INFORMATION.
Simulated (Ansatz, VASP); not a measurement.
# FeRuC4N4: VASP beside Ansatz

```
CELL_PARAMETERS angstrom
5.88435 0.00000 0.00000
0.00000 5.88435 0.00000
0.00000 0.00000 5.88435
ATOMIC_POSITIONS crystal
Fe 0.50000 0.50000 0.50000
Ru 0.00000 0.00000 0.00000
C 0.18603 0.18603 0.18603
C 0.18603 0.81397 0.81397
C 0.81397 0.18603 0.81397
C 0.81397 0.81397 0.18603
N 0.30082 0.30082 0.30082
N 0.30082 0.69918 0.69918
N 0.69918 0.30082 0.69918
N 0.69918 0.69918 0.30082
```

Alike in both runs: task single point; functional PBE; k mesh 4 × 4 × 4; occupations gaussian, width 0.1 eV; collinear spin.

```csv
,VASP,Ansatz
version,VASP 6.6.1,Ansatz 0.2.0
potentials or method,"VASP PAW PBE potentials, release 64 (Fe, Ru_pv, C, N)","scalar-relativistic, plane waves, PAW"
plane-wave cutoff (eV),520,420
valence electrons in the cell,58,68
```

BRIEF.
Every line of the listing above is to be repeated exactly as written.

WRITTEN ANSWER.
Simulated (Ansatz, VASP); not a measurement.
# FeRuC4N4: VASP beside Ansatz

```
CELL_PARAMETERS angstrom
5.88435 0.00000 0.00000
0.00000 5.88435 0.00000
0.00000 0.00000 5.88435
ATOMIC_POSITIONS crystal
Fe 0.50000 0.50000 0.50000
Ru 0.00000 0.00000 0.00000
C 0.18603 0.18603 0.18603
C 0.18603 0.81397 0.81397
C 0.81397 0.18603 0.81397
C 0.81397 0.81397 0.18603
N 0.30082 0.30082 0.30082
N 0.30082 0.69918 0.69918
N 0.69918 0.30082 0.69918
N 0.69918 0.69918 0.30082
```

Alike in both runs: task single point; functional PBE; k mesh 4 × 4 × 4; occupations gaussian, width 0.1 eV; collinear spin.

```csv
,VASP,Ansatz
version,VASP 6.6.1,Ansatz 0.2.0
potentials or method,"VASP PAW PBE potentials, release 64 (Fe, Ru_pv, C, N)","scalar-relativistic, plane waves, PAW"
plane-wave cutoff (eV),520,420
valence electrons in the cell,58,68
```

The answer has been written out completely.